══ Dataset entries
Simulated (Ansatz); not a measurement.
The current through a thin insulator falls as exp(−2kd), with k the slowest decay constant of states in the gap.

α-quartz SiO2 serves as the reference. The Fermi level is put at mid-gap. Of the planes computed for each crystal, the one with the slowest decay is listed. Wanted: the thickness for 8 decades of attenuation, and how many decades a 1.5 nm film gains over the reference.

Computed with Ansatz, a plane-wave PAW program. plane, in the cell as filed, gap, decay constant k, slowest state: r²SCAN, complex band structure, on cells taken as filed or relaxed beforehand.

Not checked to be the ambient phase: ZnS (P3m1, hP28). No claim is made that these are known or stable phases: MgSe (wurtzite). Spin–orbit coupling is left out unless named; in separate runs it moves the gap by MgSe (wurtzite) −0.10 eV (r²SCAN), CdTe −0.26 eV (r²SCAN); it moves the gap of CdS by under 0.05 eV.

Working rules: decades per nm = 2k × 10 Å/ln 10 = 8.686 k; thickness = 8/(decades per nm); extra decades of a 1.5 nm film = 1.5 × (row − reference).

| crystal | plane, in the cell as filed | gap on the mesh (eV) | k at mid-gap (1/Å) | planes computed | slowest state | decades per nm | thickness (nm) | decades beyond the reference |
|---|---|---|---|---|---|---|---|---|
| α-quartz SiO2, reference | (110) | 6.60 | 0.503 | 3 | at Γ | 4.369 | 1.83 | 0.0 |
════

» Required action:
Extract each line from the listing above, please, and repeat it exactly.

» Response:
Simulated (Ansatz); not a measurement.
The current through a thin insulator falls as exp(−2kd), with k the slowest decay constant of states in the gap.

α-quartz SiO2 serves as the reference. The Fermi level is put at mid-gap. Of the planes computed for each crystal, the one with the slowest decay is listed. Wanted: the thickness for 8 decades of attenuation, and how many decades a 1.5 nm film gains over the reference.

Computed with Ansatz, a plane-wave PAW program. plane, in the cell as filed, gap, decay constant k, slowest state: r²SCAN, complex band structure, on cells taken as filed or relaxed beforehand.

Not checked to be the ambient phase: ZnS (P3m1, hP28). No claim is made that these are known or stable phases: MgSe (wurtzite). Spin–orbit coupling is left out unless named; in separate runs it moves the gap by MgSe (wurtzite) −0.10 eV (r²SCAN), CdTe −0.26 eV (r²SCAN); it moves the gap of CdS by under 0.05 eV.

Working rules: decades per nm = 2k × 10 Å/ln 10 = 8.686 k; thickness = 8/(decades per nm); extra decades of a 1.5 nm film = 1.5 × (row − reference).

| crystal | plane, in the cell as filed | gap on the mesh (eV) | k at mid-gap (1/Å) | planes computed | slowest state | decades per nm | thickness (nm) | decades beyond the reference |
|---|---|---|---|---|---|---|---|---|
| α-quartz SiO2, reference | (110) | 6.60 | 0.503 | 3 | at Γ | 4.369 | 1.83 | 0.0 |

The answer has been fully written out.